*Activity:* In the data that follows, each entry is to be restated exactly.

--- START ---

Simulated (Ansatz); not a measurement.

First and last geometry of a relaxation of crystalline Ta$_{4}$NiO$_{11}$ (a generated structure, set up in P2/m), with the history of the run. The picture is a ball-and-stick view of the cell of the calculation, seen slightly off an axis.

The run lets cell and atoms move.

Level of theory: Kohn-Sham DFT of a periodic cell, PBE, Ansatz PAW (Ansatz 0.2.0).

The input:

--- END ---

*Expected answer:*
Simulated (Ansatz); not a measurement.

First and last geometry of a relaxation of crystalline Ta$_{4}$NiO$_{11}$ (a generated structure, set up in P2/m), with the history of the run. The picture is a ball-and-stick view of the cell of the calculation, seen slightly off an axis.

The run lets cell and atoms move.

Level of theory: Kohn-Sham DFT of a periodic cell, PBE, Ansatz PAW (Ansatz 0.2.0).

The input:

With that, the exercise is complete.